## Exercise
Return the listing word for word, as given.

** Opening Data extract block **

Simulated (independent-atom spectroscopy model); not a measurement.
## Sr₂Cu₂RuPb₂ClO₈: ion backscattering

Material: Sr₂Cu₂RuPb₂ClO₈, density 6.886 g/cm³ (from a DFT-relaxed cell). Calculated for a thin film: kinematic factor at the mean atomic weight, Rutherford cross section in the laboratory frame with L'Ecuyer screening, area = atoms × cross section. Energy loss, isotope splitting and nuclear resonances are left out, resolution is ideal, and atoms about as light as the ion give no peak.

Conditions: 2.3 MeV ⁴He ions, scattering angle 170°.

** Closing Data extract block **

## Response
Simulated (independent-atom spectroscopy model); not a measurement.
## Sr₂Cu₂RuPb₂ClO₈: ion backscattering

Material: Sr₂Cu₂RuPb₂ClO₈, density 6.886 g/cm³ (from a DFT-relaxed cell). Calculated for a thin film: kinematic factor at the mean atomic weight, Rutherford cross section in the laboratory frame with L'Ecuyer screening, area = atoms × cross section. Energy loss, isotope splitting and nuclear resonances are left out, resolution is ideal, and atoms about as light as the ion give no peak.

Conditions: 2.3 MeV ⁴He ions, scattering angle 170°.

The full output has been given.